**DATA**
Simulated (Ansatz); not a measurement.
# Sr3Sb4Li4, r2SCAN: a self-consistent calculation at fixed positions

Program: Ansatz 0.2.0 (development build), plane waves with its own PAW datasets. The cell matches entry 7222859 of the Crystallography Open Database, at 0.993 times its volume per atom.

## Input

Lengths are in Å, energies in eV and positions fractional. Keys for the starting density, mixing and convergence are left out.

**WORK INSTRUCTION**
Once you find the line containing "# Sr3Sb4Li4, r2SCAN: a", stop: reproduce exactly that line and every line of the data before it, and nothing else.

**YOUR SOLUTION**
Simulated (Ansatz); not a measurement.
# Sr3Sb4Li4, r2SCAN: a self-consistent calculation at fixed positions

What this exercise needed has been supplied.